Brief -> Nothing beyond the line containing "-11.3 | -1.71 |" should be printed; print each line exactly from the first line of the listing below through it.

=======

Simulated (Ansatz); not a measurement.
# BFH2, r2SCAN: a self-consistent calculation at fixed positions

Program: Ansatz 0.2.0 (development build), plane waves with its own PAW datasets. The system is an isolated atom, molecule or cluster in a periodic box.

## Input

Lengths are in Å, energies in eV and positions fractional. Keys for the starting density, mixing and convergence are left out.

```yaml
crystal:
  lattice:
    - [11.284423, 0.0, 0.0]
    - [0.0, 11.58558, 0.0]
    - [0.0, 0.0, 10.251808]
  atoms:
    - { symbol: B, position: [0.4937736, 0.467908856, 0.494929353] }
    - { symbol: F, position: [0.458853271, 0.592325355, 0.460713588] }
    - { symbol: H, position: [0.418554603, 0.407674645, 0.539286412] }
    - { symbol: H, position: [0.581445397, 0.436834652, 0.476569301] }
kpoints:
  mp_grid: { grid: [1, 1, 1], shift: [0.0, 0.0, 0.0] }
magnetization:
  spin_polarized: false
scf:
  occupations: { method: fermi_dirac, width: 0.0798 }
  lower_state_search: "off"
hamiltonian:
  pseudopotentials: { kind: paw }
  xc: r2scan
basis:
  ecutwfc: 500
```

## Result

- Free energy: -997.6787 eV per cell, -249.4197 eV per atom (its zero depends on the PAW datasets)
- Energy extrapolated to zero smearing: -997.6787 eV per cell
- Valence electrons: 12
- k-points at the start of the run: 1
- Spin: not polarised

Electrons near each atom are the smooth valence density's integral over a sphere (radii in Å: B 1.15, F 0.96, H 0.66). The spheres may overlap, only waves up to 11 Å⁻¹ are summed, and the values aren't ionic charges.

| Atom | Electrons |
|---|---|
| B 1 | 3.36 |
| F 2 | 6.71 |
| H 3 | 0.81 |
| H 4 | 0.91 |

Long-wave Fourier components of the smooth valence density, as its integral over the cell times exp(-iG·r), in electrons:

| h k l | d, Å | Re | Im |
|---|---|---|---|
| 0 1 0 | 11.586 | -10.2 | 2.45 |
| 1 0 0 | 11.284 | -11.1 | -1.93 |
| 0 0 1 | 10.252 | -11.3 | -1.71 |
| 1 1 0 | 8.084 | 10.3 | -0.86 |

=======

Your solution ->
Simulated (Ansatz); not a measurement.
# BFH2, r2SCAN: a self-consistent calculation at fixed positions

Program: Ansatz 0.2.0 (development build), plane waves with its own PAW datasets. The system is an isolated atom, molecule or cluster in a periodic box.

## Input

Lengths are in Å, energies in eV and positions fractional. Keys for the starting density, mixing and convergence are left out.

```yaml
crystal:
  lattice:
    - [11.284423, 0.0, 0.0]
    - [0.0, 11.58558, 0.0]
    - [0.0, 0.0, 10.251808]
  atoms:
    - { symbol: B, position: [0.4937736, 0.467908856, 0.494929353] }
    - { symbol: F, position: [0.458853271, 0.592325355, 0.460713588] }
    - { symbol: H, position: [0.418554603, 0.407674645, 0.539286412] }
    - { symbol: H, position: [0.581445397, 0.436834652, 0.476569301] }
kpoints:
  mp_grid: { grid: [1, 1, 1], shift: [0.0, 0.0, 0.0] }
magnetization:
  spin_polarized: false
scf:
  occupations: { method: fermi_dirac, width: 0.0798 }
  lower_state_search: "off"
hamiltonian:
  pseudopotentials: { kind: paw }
  xc: r2scan
basis:
  ecutwfc: 500
```

## Result

- Free energy: -997.6787 eV per cell, -249.4197 eV per atom (its zero depends on the PAW datasets)
- Energy extrapolated to zero smearing: -997.6787 eV per cell
- Valence electrons: 12
- k-points at the start of the run: 1
- Spin: not polarised

Electrons near each atom are the smooth valence density's integral over a sphere (radii in Å: B 1.15, F 0.96, H 0.66). The spheres may overlap, only waves up to 11 Å⁻¹ are summed, and the values aren't ionic charges.

| Atom | Electrons |
|---|---|
| B 1 | 3.36 |
| F 2 | 6.71 |
| H 3 | 0.81 |
| H 4 | 0.91 |

Long-wave Fourier components of the smooth valence density, as its integral over the cell times exp(-iG·r), in electrons:

| h k l | d, Å | Re | Im |
|---|---|---|---|
| 0 1 0 | 11.586 | -10.2 | 2.45 |
| 1 0 0 | 11.284 | -11.1 | -1.93 |
| 0 0 1 | 10.252 | -11.3 | -1.71 |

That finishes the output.